* _TASK ITEM_: Only an exact copy of every record counts as an answer.

=-=-=-=-=

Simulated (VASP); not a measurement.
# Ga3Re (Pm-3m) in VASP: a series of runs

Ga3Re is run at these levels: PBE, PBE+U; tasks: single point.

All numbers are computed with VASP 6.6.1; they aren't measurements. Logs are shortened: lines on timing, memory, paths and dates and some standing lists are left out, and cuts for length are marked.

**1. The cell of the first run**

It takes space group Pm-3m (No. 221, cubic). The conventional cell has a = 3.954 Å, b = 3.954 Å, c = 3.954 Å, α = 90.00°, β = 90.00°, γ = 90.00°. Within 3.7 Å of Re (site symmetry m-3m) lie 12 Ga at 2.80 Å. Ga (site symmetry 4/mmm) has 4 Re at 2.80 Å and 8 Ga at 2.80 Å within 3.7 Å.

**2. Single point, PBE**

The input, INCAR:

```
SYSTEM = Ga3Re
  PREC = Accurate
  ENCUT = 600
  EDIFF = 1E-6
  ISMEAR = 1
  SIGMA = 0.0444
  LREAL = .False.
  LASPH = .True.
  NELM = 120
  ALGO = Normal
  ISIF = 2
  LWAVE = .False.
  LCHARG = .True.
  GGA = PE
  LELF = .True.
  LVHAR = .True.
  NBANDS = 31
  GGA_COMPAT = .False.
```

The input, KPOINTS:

=-=-=-=-=

* _EXERCISE OUTPUT_:
Simulated (VASP); not a measurement.
# Ga3Re (Pm-3m) in VASP: a series of runs

Ga3Re is run at these levels: PBE, PBE+U; tasks: single point.

All numbers are computed with VASP 6.6.1; they aren't measurements. Logs are shortened: lines on timing, memory, paths and dates and some standing lists are left out, and cuts for length are marked.

**1. The cell of the first run**

It takes space group Pm-3m (No. 221, cubic). The conventional cell has a = 3.954 Å, b = 3.954 Å, c = 3.954 Å, α = 90.00°, β = 90.00°, γ = 90.00°. Within 3.7 Å of Re (site symmetry m-3m) lie 12 Ga at 2.80 Å. Ga (site symmetry 4/mmm) has 4 Re at 2.80 Å and 8 Ga at 2.80 Å within 3.7 Å.

**2. Single point, PBE**

The input, INCAR:

```
SYSTEM = Ga3Re
  PREC = Accurate
  ENCUT = 600
  EDIFF = 1E-6
  ISMEAR = 1
  SIGMA = 0.0444
  LREAL = .False.
  LASPH = .True.
  NELM = 120
  ALGO = Normal
  ISIF = 2
  LWAVE = .False.
  LCHARG = .True.
  GGA = PE
  LELF = .True.
  LVHAR = .True.
  NBANDS = 31
  GGA_COMPAT = .False.
```

The input, KPOINTS:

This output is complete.